Task item: Everything from the top of the data below through the line with "### 3 A loose" should be duplicated exactly, and nothing past it.

Dataset entries:
▶

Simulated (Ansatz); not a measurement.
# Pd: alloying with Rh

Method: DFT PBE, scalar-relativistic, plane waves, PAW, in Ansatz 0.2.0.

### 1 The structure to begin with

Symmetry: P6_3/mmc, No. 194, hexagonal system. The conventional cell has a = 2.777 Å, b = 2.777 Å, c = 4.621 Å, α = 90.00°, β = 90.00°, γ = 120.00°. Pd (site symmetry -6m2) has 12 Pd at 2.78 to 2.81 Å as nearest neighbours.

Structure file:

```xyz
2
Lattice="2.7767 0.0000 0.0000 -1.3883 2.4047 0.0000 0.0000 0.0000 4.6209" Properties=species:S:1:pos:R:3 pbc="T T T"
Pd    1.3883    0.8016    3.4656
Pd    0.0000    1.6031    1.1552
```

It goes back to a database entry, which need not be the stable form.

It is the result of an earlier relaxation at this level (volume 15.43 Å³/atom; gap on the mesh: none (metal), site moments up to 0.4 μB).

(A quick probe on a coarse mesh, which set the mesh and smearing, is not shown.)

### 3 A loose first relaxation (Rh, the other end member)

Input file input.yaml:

◀

Exercise result:
Simulated (Ansatz); not a measurement.
# Pd: alloying with Rh

Method: DFT PBE, scalar-relativistic, plane waves, PAW, in Ansatz 0.2.0.

### 1 The structure to begin with

Symmetry: P6_3/mmc, No. 194, hexagonal system. The conventional cell has a = 2.777 Å, b = 2.777 Å, c = 4.621 Å, α = 90.00°, β = 90.00°, γ = 120.00°. Pd (site symmetry -6m2) has 12 Pd at 2.78 to 2.81 Å as nearest neighbours.

Structure file:

```xyz
2
Lattice="2.7767 0.0000 0.0000 -1.3883 2.4047 0.0000 0.0000 0.0000 4.6209" Properties=species:S:1:pos:R:3 pbc="T T T"
Pd    1.3883    0.8016    3.4656
Pd    0.0000    1.6031    1.1552
```

It goes back to a database entry, which need not be the stable form.

It is the result of an earlier relaxation at this level (volume 15.43 Å³/atom; gap on the mesh: none (metal), site moments up to 0.4 μB).

(A quick probe on a coarse mesh, which set the mesh and smearing, is not shown.)

### 3 A loose first relaxation (Rh, the other end member)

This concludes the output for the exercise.